*Work order*: All that should come back is the lines of the data below from the one containing "Answer: +3.0 GPa" to the one containing "Answer: Zero (metallic).", inclusive, exactly as they stand.

Extracted data START
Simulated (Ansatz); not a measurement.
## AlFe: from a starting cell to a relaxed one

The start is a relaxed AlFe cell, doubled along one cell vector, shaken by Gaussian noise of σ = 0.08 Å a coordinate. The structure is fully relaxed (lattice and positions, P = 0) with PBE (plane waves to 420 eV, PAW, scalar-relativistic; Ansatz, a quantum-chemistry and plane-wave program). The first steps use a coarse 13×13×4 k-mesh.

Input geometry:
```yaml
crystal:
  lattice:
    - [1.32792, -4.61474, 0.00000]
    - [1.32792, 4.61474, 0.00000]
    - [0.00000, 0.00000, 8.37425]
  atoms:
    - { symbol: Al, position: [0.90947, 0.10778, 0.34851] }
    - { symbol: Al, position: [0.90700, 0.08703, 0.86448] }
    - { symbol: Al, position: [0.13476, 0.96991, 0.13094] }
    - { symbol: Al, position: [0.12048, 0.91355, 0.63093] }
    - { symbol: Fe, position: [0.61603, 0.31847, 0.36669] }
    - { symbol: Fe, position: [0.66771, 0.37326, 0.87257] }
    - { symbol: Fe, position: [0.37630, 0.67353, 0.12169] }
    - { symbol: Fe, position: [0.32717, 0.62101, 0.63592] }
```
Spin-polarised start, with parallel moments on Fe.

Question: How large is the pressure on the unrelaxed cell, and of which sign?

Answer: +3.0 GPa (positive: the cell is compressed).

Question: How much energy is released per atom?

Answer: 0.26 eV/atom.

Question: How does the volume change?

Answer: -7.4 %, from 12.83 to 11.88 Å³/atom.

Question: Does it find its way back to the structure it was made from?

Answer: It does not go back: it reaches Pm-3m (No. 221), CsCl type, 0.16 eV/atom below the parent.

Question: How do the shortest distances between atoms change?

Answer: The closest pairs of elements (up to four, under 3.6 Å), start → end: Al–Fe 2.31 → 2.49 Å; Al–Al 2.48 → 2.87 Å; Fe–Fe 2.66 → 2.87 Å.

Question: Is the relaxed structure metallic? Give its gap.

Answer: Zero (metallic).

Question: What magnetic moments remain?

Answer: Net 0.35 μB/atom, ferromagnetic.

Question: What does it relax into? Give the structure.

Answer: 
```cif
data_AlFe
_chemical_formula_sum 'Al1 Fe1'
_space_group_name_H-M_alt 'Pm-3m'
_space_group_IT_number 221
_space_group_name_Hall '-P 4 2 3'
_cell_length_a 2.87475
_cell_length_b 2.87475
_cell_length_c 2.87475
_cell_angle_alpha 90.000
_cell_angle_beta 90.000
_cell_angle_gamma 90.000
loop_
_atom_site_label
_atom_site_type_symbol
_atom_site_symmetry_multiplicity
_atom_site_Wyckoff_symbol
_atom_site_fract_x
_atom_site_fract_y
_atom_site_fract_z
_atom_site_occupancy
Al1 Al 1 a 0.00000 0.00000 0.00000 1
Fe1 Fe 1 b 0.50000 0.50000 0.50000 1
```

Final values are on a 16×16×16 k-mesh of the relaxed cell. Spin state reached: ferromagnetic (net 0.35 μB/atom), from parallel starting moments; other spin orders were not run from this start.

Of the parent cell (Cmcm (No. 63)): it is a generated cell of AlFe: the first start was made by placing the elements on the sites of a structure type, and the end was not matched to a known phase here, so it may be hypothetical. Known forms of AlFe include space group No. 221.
Extracted data END

*Task response*:
Answer: +3.0 GPa (positive: the cell is compressed).

Question: How much energy is released per atom?

Answer: 0.26 eV/atom.

Question: How does the volume change?

Answer: -7.4 %, from 12.83 to 11.88 Å³/atom.

Question: Does it find its way back to the structure it was made from?

Answer: It does not go back: it reaches Pm-3m (No. 221), CsCl type, 0.16 eV/atom below the parent.

Question: How do the shortest distances between atoms change?

Answer: The closest pairs of elements (up to four, under 3.6 Å), start → end: Al–Fe 2.31 → 2.49 Å; Al–Al 2.48 → 2.87 Å; Fe–Fe 2.66 → 2.87 Å.

Question: Is the relaxed structure metallic? Give its gap.

Answer: Zero (metallic).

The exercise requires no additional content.